▶ _Work item_
Output only the lines below that start at the line containing "SnO (slab). (a)" and end at the line containing "Question: Does the", with both ends kept.

▶ _Excerpted data_
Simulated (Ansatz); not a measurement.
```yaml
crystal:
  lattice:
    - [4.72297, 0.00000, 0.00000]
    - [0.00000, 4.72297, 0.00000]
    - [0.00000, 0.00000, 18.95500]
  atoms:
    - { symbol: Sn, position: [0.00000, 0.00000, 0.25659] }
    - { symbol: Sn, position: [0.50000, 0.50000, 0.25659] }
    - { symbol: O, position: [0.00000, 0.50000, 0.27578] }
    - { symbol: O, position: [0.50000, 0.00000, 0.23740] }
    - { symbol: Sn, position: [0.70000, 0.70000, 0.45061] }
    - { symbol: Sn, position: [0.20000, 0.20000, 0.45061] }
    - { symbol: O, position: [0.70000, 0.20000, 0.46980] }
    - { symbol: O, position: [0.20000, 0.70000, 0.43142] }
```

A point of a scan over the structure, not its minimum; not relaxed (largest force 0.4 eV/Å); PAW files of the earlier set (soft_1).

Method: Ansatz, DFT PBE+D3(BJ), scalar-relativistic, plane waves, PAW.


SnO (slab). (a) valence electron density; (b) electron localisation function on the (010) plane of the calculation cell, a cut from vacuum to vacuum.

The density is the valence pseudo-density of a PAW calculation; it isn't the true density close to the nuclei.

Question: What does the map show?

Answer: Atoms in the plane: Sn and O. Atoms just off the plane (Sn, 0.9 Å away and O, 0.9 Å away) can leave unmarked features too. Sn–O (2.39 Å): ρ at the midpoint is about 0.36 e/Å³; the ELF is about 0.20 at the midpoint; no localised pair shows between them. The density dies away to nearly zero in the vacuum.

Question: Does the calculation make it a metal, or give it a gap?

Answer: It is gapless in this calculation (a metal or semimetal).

▶ _Problem solution_
SnO (slab). (a) valence electron density; (b) electron localisation function on the (010) plane of the calculation cell, a cut from vacuum to vacuum.

The density is the valence pseudo-density of a PAW calculation; it isn't the true density close to the nuclei.

Question: What does the map show?

Answer: Atoms in the plane: Sn and O. Atoms just off the plane (Sn, 0.9 Å away and O, 0.9 Å away) can leave unmarked features too. Sn–O (2.39 Å): ρ at the midpoint is about 0.36 e/Å³; the ELF is about 0.20 at the midpoint; no localised pair shows between them. The density dies away to nearly zero in the vacuum.

Question: Does the calculation make it a metal, or give it a gap?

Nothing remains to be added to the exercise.